» **DATA FOR REVIEW**
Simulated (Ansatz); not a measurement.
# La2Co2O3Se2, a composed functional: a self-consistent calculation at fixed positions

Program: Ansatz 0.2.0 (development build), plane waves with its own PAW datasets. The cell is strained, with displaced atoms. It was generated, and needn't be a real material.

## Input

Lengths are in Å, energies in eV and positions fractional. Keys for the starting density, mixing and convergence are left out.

» **WORK INSTRUCTION**
Only the lines from the first line of the material above through the line that contains "# La2Co2O3Se2, a" should be quoted, each one exactly.

» **TASK OUTPUT**
Simulated (Ansatz); not a measurement.
# La2Co2O3Se2, a composed functional: a self-consistent calculation at fixed positions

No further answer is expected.